--- START ---

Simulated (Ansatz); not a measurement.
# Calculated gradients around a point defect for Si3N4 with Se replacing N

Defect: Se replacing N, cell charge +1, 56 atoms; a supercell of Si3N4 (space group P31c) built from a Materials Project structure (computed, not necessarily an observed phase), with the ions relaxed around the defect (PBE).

--- END ---

When you reach the end of the records, set them all down again exactly.

Simulated (Ansatz); not a measurement.
# Calculated gradients around a point defect for Si3N4 with Se replacing N

Defect: Se replacing N, cell charge +1, 56 atoms; a supercell of Si3N4 (space group P31c) built from a Materials Project structure (computed, not necessarily an observed phase), with the ions relaxed around the defect (PBE).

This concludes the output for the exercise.